> _Records shown_:
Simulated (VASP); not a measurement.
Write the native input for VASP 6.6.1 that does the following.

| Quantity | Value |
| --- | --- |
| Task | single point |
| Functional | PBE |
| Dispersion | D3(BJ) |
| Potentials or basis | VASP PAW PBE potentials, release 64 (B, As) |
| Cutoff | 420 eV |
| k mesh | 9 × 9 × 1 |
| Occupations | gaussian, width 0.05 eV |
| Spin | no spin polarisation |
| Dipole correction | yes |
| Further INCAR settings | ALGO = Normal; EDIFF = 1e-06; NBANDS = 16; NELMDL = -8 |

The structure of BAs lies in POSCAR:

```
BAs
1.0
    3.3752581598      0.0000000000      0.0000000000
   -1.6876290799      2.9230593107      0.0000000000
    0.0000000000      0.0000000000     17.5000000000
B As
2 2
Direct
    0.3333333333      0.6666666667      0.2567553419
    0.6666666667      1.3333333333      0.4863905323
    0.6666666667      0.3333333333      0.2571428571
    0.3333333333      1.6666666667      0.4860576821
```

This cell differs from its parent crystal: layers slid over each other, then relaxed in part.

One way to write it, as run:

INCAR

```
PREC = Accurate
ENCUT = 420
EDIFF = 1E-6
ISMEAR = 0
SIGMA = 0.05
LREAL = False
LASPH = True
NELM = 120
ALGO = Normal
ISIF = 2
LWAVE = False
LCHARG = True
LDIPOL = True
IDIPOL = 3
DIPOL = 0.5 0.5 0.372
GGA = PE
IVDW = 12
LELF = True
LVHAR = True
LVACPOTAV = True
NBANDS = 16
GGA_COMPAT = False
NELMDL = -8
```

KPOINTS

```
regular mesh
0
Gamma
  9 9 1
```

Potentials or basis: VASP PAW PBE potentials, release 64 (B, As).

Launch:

> _Work request_: Give back exactly what runs from the first line of the listing above to the line that contains "spin polarisation |", keeping both end lines.

> _Written response_:
Simulated (VASP); not a measurement.
Write the native input for VASP 6.6.1 that does the following.

| Quantity | Value |
| --- | --- |
| Task | single point |
| Functional | PBE |
| Dispersion | D3(BJ) |
| Potentials or basis | VASP PAW PBE potentials, release 64 (B, As) |
| Cutoff | 420 eV |
| k mesh | 9 × 9 × 1 |
| Occupations | gaussian, width 0.05 eV |
| Spin | no spin polarisation |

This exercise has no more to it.